> Activity: Reproduce the listing verbatim through the line with "### 1 The system as given".

--
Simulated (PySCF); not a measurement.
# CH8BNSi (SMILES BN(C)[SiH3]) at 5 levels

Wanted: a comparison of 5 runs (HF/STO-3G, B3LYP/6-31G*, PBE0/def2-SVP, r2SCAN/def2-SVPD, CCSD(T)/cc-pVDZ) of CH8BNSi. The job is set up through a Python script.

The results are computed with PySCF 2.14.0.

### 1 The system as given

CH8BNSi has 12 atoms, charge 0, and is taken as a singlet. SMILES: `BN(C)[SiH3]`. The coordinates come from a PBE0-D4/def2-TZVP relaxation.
--

> Result:
Simulated (PySCF); not a measurement.
# CH8BNSi (SMILES BN(C)[SiH3]) at 5 levels

Wanted: a comparison of 5 runs (HF/STO-3G, B3LYP/6-31G*, PBE0/def2-SVP, r2SCAN/def2-SVPD, CCSD(T)/cc-pVDZ) of CH8BNSi. The job is set up through a Python script.

The results are computed with PySCF 2.14.0.

### 1 The system as given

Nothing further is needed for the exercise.